- **Data listing**:
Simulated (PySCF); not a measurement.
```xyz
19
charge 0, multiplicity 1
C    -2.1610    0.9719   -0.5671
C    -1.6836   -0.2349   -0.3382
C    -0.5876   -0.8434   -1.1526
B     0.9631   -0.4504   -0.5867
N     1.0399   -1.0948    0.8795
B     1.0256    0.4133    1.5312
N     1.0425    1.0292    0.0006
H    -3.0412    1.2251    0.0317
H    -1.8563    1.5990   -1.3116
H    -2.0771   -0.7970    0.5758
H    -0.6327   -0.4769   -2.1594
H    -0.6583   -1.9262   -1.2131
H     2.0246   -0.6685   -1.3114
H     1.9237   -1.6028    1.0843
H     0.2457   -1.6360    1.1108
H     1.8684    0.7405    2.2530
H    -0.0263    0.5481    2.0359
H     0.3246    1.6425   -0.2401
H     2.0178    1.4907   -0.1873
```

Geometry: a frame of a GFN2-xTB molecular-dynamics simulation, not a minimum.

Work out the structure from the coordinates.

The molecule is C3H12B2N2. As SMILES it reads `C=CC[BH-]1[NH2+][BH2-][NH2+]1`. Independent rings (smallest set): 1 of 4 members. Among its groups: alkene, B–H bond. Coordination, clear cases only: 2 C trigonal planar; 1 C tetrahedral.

- **Action item**: Retype, exactly and in full, the listing from its first line to the one holding "Work out the structure from the coordinates.", both included.

- **Your solution**:
Simulated (PySCF); not a measurement.
```xyz
19
charge 0, multiplicity 1
C    -2.1610    0.9719   -0.5671
C    -1.6836   -0.2349   -0.3382
C    -0.5876   -0.8434   -1.1526
B     0.9631   -0.4504   -0.5867
N     1.0399   -1.0948    0.8795
B     1.0256    0.4133    1.5312
N     1.0425    1.0292    0.0006
H    -3.0412    1.2251    0.0317
H    -1.8563    1.5990   -1.3116
H    -2.0771   -0.7970    0.5758
H    -0.6327   -0.4769   -2.1594
H    -0.6583   -1.9262   -1.2131
H     2.0246   -0.6685   -1.3114
H     1.9237   -1.6028    1.0843
H     0.2457   -1.6360    1.1108
H     1.8684    0.7405    2.2530
H    -0.0263    0.5481    2.0359
H     0.3246    1.6425   -0.2401
H     2.0178    1.4907   -0.1873
```

Geometry: a frame of a GFN2-xTB molecular-dynamics simulation, not a minimum.

Work out the structure from the coordinates.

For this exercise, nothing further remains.